Supplied data: Begin
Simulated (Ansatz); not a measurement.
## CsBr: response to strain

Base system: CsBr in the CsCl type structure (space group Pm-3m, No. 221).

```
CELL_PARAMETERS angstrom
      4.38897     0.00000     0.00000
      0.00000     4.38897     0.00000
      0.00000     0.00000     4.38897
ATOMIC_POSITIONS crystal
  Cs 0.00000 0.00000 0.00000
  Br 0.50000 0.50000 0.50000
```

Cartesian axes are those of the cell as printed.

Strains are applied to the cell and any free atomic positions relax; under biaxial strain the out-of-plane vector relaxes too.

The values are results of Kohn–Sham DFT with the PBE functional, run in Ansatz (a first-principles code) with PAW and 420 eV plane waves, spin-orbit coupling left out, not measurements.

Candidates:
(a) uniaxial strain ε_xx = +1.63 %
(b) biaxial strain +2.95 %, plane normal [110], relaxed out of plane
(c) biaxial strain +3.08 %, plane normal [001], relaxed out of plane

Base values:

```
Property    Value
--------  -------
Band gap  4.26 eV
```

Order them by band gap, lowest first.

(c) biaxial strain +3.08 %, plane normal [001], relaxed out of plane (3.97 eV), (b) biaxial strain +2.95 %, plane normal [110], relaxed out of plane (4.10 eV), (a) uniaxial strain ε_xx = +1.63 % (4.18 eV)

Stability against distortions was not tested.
Supplied data: End

Action item: Reproduce, word for word and in full, only the lines above that start at the line with "Strains are applied" and run through the line with "Order them by band gap, lowest first.", both ends included.

Expected answer:
Strains are applied to the cell and any free atomic positions relax; under biaxial strain the out-of-plane vector relaxes too.

The values are results of Kohn–Sham DFT with the PBE functional, run in Ansatz (a first-principles code) with PAW and 420 eV plane waves, spin-orbit coupling left out, not measurements.

Candidates:
(a) uniaxial strain ε_xx = +1.63 %
(b) biaxial strain +2.95 %, plane normal [110], relaxed out of plane
(c) biaxial strain +3.08 %, plane normal [001], relaxed out of plane

Base values:

```
Property    Value
--------  -------
Band gap  4.26 eV
```

Order them by band gap, lowest first.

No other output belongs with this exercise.